* _Exercise data_:
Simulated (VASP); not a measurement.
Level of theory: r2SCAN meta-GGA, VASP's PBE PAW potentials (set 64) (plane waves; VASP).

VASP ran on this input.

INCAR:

* _Activity_:
Every line above is to be duplicated exactly as shown.

* _Task response_:
Simulated (VASP); not a measurement.
Level of theory: r2SCAN meta-GGA, VASP's PBE PAW potentials (set 64) (plane waves; VASP).

VASP ran on this input.

INCAR:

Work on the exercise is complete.